→ **REQUIRED ACTION**
Here the job is to return only the lines of the material, exactly, from the first one to the line with "Al2 lies behind".

→ **DATA SUPPLIED**
▼

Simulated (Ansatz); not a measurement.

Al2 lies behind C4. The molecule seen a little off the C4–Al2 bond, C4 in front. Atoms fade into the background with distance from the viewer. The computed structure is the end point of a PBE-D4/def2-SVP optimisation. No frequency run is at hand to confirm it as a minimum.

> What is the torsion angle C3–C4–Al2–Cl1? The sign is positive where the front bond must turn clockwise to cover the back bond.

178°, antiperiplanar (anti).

▲

→ **EXERCISE ANSWER**
Simulated (Ansatz); not a measurement.

Al2 lies behind C4. The molecule seen a little off the C4–Al2 bond, C4 in front. Atoms fade into the background with distance from the viewer. The computed structure is the end point of a PBE-D4/def2-SVP optimisation. No frequency run is at hand to confirm it as a minimum.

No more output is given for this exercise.